EXCERPTED DATA:
══════════════════════════════
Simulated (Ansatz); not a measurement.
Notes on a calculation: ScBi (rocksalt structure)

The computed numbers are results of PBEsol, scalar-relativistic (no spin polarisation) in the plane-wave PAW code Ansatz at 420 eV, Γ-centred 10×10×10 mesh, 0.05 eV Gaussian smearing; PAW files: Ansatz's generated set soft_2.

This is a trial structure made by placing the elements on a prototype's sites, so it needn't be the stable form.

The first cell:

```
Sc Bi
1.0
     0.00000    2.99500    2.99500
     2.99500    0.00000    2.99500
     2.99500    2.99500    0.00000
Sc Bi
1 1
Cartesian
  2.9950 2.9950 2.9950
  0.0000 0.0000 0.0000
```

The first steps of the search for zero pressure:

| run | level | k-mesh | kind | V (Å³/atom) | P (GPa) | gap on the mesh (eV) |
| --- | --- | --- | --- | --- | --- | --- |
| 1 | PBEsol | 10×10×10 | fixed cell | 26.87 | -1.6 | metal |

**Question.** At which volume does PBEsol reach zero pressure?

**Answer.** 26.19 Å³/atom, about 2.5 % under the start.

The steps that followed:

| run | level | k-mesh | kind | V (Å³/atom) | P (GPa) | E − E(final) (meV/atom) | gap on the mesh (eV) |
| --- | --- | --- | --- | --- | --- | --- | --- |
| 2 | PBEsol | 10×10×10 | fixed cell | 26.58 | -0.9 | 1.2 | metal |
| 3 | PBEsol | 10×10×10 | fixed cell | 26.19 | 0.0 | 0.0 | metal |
══════════════════════════════

ASSIGNMENT: Would you please print every record exactly as written?

TASK RESPONSE:
Simulated (Ansatz); not a measurement.
Notes on a calculation: ScBi (rocksalt structure)

The computed numbers are results of PBEsol, scalar-relativistic (no spin polarisation) in the plane-wave PAW code Ansatz at 420 eV, Γ-centred 10×10×10 mesh, 0.05 eV Gaussian smearing; PAW files: Ansatz's generated set soft_2.

This is a trial structure made by placing the elements on a prototype's sites, so it needn't be the stable form.

The first cell:

```
Sc Bi
1.0
     0.00000    2.99500    2.99500
     2.99500    0.00000    2.99500
     2.99500    2.99500    0.00000
Sc Bi
1 1
Cartesian
  2.9950 2.9950 2.9950
  0.0000 0.0000 0.0000
```

The first steps of the search for zero pressure:

| run | level | k-mesh | kind | V (Å³/atom) | P (GPa) | gap on the mesh (eV) |
| --- | --- | --- | --- | --- | --- | --- |
| 1 | PBEsol | 10×10×10 | fixed cell | 26.87 | -1.6 | metal |

**Question.** At which volume does PBEsol reach zero pressure?

**Answer.** 26.19 Å³/atom, about 2.5 % under the start.

The steps that followed:

| run | level | k-mesh | kind | V (Å³/atom) | P (GPa) | E − E(final) (meV/atom) | gap on the mesh (eV) |
| --- | --- | --- | --- | --- | --- | --- | --- |
| 2 | PBEsol | 10×10×10 | fixed cell | 26.58 | -0.9 | 1.2 | metal |
| 3 | PBEsol | 10×10×10 | fixed cell | 26.19 | 0.0 | 0.0 | metal |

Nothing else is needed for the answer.